= Requirement =
What you give back should be exactly the opening lines of the data, ending with the line that contains "Library: pymatgen 2026.9.24;" and including it.

= Source material =
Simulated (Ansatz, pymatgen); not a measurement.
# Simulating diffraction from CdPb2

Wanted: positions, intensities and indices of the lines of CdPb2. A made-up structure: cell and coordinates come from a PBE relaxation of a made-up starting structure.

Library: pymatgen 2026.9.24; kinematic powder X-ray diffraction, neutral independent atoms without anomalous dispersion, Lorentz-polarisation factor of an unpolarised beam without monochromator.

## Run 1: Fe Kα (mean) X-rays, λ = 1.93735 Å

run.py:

= Answer section =
Simulated (Ansatz, pymatgen); not a measurement.
# Simulating diffraction from CdPb2

Wanted: positions, intensities and indices of the lines of CdPb2. A made-up structure: cell and coordinates come from a PBE relaxation of a made-up starting structure.

Library: pymatgen 2026.9.24; kinematic powder X-ray diffraction, neutral independent atoms without anomalous dispersion, Lorentz-polarisation factor of an unpolarised beam without monochromator.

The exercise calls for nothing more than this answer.